[[ Dataset open ]]

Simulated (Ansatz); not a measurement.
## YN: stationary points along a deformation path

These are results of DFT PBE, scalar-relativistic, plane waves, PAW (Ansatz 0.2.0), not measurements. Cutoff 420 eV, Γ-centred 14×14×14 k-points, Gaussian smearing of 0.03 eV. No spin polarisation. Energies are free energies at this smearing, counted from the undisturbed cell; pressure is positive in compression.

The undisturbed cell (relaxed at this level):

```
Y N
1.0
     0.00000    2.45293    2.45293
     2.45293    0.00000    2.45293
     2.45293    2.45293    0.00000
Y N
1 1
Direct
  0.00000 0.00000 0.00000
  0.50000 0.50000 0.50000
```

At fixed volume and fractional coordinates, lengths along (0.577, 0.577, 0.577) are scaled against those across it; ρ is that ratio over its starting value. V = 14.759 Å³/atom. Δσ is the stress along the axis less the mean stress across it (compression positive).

[[ Dataset closed ]]

- **Required action**:
When you answer, repeat all of the material exactly as given.

- **Worked solution**:
Simulated (Ansatz); not a measurement.
## YN: stationary points along a deformation path

These are results of DFT PBE, scalar-relativistic, plane waves, PAW (Ansatz 0.2.0), not measurements. Cutoff 420 eV, Γ-centred 14×14×14 k-points, Gaussian smearing of 0.03 eV. No spin polarisation. Energies are free energies at this smearing, counted from the undisturbed cell; pressure is positive in compression.

The undisturbed cell (relaxed at this level):

```
Y N
1.0
     0.00000    2.45293    2.45293
     2.45293    0.00000    2.45293
     2.45293    2.45293    0.00000
Y N
1 1
Direct
  0.00000 0.00000 0.00000
  0.50000 0.50000 0.50000
```

At fixed volume and fractional coordinates, lengths along (0.577, 0.577, 0.577) are scaled against those across it; ρ is that ratio over its starting value. V = 14.759 Å³/atom. Δσ is the stress along the axis less the mean stress across it (compression positive).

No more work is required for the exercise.